__WORK ORDER__:
Print the data exactly, leaving nothing out.

__SUPPLIED INFORMATION__:
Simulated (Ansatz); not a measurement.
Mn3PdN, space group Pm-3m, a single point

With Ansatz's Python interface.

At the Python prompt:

__YOUR SOLUTION__:
Simulated (Ansatz); not a measurement.
Mn3PdN, space group Pm-3m, a single point

With Ansatz's Python interface.

At the Python prompt:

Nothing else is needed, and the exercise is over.